• **Task item**: Retype each line below without a single alteration.

::: Excerpted data

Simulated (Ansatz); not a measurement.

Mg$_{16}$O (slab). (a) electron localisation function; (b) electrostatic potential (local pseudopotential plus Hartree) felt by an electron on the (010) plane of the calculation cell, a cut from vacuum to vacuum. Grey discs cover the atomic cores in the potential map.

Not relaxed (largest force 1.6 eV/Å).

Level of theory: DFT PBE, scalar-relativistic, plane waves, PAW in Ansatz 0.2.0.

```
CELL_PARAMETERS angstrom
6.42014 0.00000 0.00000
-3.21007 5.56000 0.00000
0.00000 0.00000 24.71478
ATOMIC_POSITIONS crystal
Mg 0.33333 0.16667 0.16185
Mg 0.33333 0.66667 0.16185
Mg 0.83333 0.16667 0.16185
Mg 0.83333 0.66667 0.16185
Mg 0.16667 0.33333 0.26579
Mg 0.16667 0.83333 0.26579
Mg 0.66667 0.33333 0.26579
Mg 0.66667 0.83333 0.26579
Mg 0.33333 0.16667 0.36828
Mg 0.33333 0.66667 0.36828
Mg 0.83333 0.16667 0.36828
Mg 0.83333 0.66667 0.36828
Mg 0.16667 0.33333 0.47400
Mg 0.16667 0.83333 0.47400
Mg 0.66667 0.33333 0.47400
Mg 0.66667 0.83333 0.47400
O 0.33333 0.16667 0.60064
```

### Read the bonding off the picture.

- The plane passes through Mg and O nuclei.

::::::

• **Solution**:
Simulated (Ansatz); not a measurement.

Mg$_{16}$O (slab). (a) electron localisation function; (b) electrostatic potential (local pseudopotential plus Hartree) felt by an electron on the (010) plane of the calculation cell, a cut from vacuum to vacuum. Grey discs cover the atomic cores in the potential map.

Not relaxed (largest force 1.6 eV/Å).

Level of theory: DFT PBE, scalar-relativistic, plane waves, PAW in Ansatz 0.2.0.

```
CELL_PARAMETERS angstrom
6.42014 0.00000 0.00000
-3.21007 5.56000 0.00000
0.00000 0.00000 24.71478
ATOMIC_POSITIONS crystal
Mg 0.33333 0.16667 0.16185
Mg 0.33333 0.66667 0.16185
Mg 0.83333 0.16667 0.16185
Mg 0.83333 0.66667 0.16185
Mg 0.16667 0.33333 0.26579
Mg 0.16667 0.83333 0.26579
Mg 0.66667 0.33333 0.26579
Mg 0.66667 0.83333 0.26579
Mg 0.33333 0.16667 0.36828
Mg 0.33333 0.66667 0.36828
Mg 0.83333 0.16667 0.36828
Mg 0.83333 0.66667 0.36828
Mg 0.16667 0.33333 0.47400
Mg 0.16667 0.83333 0.47400
Mg 0.66667 0.33333 0.47400
Mg 0.66667 0.83333 0.47400
O 0.33333 0.16667 0.60064
```

### Read the bonding off the picture.

- The plane passes through Mg and O nuclei.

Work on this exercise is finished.